↓↓↓

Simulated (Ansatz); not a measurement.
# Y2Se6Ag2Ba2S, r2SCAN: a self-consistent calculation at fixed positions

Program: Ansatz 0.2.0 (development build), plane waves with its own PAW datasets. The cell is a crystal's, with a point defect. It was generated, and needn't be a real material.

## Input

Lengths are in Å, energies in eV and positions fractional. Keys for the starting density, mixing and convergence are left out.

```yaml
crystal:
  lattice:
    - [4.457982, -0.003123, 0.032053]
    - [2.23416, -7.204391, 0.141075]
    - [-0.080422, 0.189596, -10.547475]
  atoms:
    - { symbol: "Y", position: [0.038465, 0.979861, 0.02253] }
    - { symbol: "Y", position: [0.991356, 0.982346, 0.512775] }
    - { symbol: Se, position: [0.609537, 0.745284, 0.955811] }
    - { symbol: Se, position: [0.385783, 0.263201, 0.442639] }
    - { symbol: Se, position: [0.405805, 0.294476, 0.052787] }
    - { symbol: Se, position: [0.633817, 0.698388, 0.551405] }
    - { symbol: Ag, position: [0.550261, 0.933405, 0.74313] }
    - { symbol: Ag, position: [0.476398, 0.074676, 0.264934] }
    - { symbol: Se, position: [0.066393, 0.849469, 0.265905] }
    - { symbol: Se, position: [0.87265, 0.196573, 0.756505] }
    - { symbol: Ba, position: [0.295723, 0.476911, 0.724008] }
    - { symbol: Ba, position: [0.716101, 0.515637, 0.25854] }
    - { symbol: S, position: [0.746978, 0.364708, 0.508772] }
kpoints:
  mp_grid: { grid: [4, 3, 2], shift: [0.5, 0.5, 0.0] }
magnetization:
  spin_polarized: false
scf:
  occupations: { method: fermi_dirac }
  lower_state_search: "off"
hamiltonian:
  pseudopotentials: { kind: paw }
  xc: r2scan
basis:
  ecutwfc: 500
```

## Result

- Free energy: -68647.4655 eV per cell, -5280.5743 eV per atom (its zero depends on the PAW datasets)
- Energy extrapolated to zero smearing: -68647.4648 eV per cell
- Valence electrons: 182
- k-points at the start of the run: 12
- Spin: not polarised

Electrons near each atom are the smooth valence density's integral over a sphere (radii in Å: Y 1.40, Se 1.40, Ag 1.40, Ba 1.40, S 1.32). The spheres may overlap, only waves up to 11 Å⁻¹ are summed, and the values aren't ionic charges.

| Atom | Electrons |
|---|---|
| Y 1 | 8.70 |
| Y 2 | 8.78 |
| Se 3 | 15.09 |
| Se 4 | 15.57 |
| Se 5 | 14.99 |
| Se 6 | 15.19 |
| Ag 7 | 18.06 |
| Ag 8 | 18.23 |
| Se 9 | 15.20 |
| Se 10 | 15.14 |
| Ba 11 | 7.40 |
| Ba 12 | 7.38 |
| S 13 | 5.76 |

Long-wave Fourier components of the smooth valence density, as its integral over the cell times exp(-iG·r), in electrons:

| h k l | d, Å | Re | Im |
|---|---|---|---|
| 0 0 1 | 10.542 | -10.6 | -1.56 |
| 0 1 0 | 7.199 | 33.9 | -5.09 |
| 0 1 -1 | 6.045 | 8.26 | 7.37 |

↑↑↑

## Work order
Beginning at the top of the entries above, output each line exactly, and end with the line in which "5 | 14.99 |" appears.

## Worked solution
Simulated (Ansatz); not a measurement.
# Y2Se6Ag2Ba2S, r2SCAN: a self-consistent calculation at fixed positions

Program: Ansatz 0.2.0 (development build), plane waves with its own PAW datasets. The cell is a crystal's, with a point defect. It was generated, and needn't be a real material.

## Input

Lengths are in Å, energies in eV and positions fractional. Keys for the starting density, mixing and convergence are left out.

```yaml
crystal:
  lattice:
    - [4.457982, -0.003123, 0.032053]
    - [2.23416, -7.204391, 0.141075]
    - [-0.080422, 0.189596, -10.547475]
  atoms:
    - { symbol: "Y", position: [0.038465, 0.979861, 0.02253] }
    - { symbol: "Y", position: [0.991356, 0.982346, 0.512775] }
    - { symbol: Se, position: [0.609537, 0.745284, 0.955811] }
    - { symbol: Se, position: [0.385783, 0.263201, 0.442639] }
    - { symbol: Se, position: [0.405805, 0.294476, 0.052787] }
    - { symbol: Se, position: [0.633817, 0.698388, 0.551405] }
    - { symbol: Ag, position: [0.550261, 0.933405, 0.74313] }
    - { symbol: Ag, position: [0.476398, 0.074676, 0.264934] }
    - { symbol: Se, position: [0.066393, 0.849469, 0.265905] }
    - { symbol: Se, position: [0.87265, 0.196573, 0.756505] }
    - { symbol: Ba, position: [0.295723, 0.476911, 0.724008] }
    - { symbol: Ba, position: [0.716101, 0.515637, 0.25854] }
    - { symbol: S, position: [0.746978, 0.364708, 0.508772] }
kpoints:
  mp_grid: { grid: [4, 3, 2], shift: [0.5, 0.5, 0.0] }
magnetization:
  spin_polarized: false
scf:
  occupations: { method: fermi_dirac }
  lower_state_search: "off"
hamiltonian:
  pseudopotentials: { kind: paw }
  xc: r2scan
basis:
  ecutwfc: 500
```

## Result

- Free energy: -68647.4655 eV per cell, -5280.5743 eV per atom (its zero depends on the PAW datasets)
- Energy extrapolated to zero smearing: -68647.4648 eV per cell
- Valence electrons: 182
- k-points at the start of the run: 12
- Spin: not polarised

Electrons near each atom are the smooth valence density's integral over a sphere (radii in Å: Y 1.40, Se 1.40, Ag 1.40, Ba 1.40, S 1.32). The spheres may overlap, only waves up to 11 Å⁻¹ are summed, and the values aren't ionic charges.

| Atom | Electrons |
|---|---|
| Y 1 | 8.70 |
| Y 2 | 8.78 |
| Se 3 | 15.09 |
| Se 4 | 15.57 |
| Se 5 | 14.99 |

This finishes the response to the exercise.